Data to examine
+ + + + +
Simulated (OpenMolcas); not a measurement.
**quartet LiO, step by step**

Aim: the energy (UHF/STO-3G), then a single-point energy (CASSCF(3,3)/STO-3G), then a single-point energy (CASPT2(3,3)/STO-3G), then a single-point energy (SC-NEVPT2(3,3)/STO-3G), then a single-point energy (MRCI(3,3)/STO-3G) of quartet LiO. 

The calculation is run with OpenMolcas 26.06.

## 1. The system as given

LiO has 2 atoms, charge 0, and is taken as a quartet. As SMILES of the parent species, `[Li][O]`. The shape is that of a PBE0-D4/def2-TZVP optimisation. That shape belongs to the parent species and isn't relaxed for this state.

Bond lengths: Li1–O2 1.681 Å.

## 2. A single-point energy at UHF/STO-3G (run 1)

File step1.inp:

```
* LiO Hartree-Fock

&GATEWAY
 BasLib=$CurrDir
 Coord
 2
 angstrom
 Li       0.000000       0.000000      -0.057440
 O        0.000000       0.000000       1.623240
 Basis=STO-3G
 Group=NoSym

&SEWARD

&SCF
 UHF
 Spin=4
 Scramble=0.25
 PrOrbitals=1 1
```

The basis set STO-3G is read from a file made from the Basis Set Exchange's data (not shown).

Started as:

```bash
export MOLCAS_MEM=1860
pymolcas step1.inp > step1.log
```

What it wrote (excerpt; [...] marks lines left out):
+ + + + +

Required action
Your task is to set down again, exactly, every line from the beginning of the listing through the line with "## 1. The system as given".

Result
Simulated (OpenMolcas); not a measurement.
**quartet LiO, step by step**

Aim: the energy (UHF/STO-3G), then a single-point energy (CASSCF(3,3)/STO-3G), then a single-point energy (CASPT2(3,3)/STO-3G), then a single-point energy (SC-NEVPT2(3,3)/STO-3G), then a single-point energy (MRCI(3,3)/STO-3G) of quartet LiO. 

The calculation is run with OpenMolcas 26.06.

## 1. The system as given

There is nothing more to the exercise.